----------------------------------------
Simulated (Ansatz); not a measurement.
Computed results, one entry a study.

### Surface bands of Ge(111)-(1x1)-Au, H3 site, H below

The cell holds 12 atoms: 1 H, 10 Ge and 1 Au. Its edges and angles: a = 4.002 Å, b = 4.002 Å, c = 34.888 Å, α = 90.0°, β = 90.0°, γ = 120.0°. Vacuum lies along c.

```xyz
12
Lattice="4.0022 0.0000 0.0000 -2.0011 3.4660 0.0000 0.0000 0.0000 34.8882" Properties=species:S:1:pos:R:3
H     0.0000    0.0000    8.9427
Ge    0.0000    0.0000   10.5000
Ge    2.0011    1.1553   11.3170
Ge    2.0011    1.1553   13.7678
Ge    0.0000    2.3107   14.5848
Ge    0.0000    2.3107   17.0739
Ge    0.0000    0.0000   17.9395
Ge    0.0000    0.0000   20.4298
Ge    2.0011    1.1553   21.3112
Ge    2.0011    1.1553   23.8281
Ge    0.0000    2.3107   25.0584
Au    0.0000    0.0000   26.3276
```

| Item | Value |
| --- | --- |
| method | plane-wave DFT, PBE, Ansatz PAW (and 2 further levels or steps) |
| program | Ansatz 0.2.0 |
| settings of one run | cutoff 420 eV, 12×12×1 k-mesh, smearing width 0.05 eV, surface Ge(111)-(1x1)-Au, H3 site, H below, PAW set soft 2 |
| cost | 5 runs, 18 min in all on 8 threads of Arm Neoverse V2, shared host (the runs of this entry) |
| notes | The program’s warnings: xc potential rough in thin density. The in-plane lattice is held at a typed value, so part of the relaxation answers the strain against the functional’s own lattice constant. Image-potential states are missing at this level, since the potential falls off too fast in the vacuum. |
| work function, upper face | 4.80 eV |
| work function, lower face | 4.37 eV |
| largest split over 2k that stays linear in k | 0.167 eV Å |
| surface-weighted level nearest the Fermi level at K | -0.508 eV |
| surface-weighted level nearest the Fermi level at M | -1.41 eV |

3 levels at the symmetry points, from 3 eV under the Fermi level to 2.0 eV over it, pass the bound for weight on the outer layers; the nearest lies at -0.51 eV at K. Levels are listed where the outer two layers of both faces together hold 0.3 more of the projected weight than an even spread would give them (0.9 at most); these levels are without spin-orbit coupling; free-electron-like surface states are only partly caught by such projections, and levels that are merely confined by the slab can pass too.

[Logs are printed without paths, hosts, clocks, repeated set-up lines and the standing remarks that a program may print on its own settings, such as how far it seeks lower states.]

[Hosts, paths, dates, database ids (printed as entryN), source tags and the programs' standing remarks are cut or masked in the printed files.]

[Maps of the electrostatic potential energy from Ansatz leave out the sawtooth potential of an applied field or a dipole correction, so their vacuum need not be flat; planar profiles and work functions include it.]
----------------------------------------

* _Task item_
Start at the first line of the entries above. Set down each line exactly through the one with "set soft 2 |", and stop there.

* _Result_
Simulated (Ansatz); not a measurement.
Computed results, one entry a study.

### Surface bands of Ge(111)-(1x1)-Au, H3 site, H below

The cell holds 12 atoms: 1 H, 10 Ge and 1 Au. Its edges and angles: a = 4.002 Å, b = 4.002 Å, c = 34.888 Å, α = 90.0°, β = 90.0°, γ = 120.0°. Vacuum lies along c.

```xyz
12
Lattice="4.0022 0.0000 0.0000 -2.0011 3.4660 0.0000 0.0000 0.0000 34.8882" Properties=species:S:1:pos:R:3
H     0.0000    0.0000    8.9427
Ge    0.0000    0.0000   10.5000
Ge    2.0011    1.1553   11.3170
Ge    2.0011    1.1553   13.7678
Ge    0.0000    2.3107   14.5848
Ge    0.0000    2.3107   17.0739
Ge    0.0000    0.0000   17.9395
Ge    0.0000    0.0000   20.4298
Ge    2.0011    1.1553   21.3112
Ge    2.0011    1.1553   23.8281
Ge    0.0000    2.3107   25.0584
Au    0.0000    0.0000   26.3276
```

| Item | Value |
| --- | --- |
| method | plane-wave DFT, PBE, Ansatz PAW (and 2 further levels or steps) |
| program | Ansatz 0.2.0 |
| settings of one run | cutoff 420 eV, 12×12×1 k-mesh, smearing width 0.05 eV, surface Ge(111)-(1x1)-Au, H3 site, H below, PAW set soft 2 |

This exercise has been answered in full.